Nothing but the lines below between the line holding "Solution. In eV" and the line holding "Space group R-3c", inclusive, should appear in the answer, each set down exactly.

_SOURCE INFORMATION_
=== Section Start ===

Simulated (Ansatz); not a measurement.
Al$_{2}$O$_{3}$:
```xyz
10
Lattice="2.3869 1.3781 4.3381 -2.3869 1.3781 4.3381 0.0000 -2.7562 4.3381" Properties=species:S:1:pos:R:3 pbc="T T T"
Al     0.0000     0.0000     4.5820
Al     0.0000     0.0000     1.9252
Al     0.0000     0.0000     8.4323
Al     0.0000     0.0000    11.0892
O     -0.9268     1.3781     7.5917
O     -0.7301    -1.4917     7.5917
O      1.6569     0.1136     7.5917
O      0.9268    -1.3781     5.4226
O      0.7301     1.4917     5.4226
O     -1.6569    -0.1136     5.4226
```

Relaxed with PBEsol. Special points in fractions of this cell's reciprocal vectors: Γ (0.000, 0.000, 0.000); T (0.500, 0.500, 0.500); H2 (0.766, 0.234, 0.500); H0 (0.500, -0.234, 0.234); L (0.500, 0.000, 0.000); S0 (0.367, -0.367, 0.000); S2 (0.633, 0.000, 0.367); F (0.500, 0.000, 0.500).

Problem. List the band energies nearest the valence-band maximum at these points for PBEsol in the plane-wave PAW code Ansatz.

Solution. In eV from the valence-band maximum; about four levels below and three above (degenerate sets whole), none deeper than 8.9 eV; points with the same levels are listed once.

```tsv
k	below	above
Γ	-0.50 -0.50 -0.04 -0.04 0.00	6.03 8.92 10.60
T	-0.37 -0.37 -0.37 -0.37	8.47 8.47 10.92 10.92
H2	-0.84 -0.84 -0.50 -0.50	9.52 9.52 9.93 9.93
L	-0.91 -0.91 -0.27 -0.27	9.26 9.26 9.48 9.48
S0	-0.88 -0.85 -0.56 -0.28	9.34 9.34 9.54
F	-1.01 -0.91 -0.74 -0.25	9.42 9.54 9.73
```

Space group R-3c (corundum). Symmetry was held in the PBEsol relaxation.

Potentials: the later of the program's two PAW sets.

=== Section End ===

_REPLY_
Solution. In eV from the valence-band maximum; about four levels below and three above (degenerate sets whole), none deeper than 8.9 eV; points with the same levels are listed once.

```tsv
k	below	above
Γ	-0.50 -0.50 -0.04 -0.04 0.00	6.03 8.92 10.60
T	-0.37 -0.37 -0.37 -0.37	8.47 8.47 10.92 10.92
H2	-0.84 -0.84 -0.50 -0.50	9.52 9.52 9.93 9.93
L	-0.91 -0.91 -0.27 -0.27	9.26 9.26 9.48 9.48
S0	-0.88 -0.85 -0.56 -0.28	9.34 9.34 9.54
F	-1.01 -0.91 -0.74 -0.25	9.42 9.54 9.73
```

Space group R-3c (corundum). Symmetry was held in the PBEsol relaxation.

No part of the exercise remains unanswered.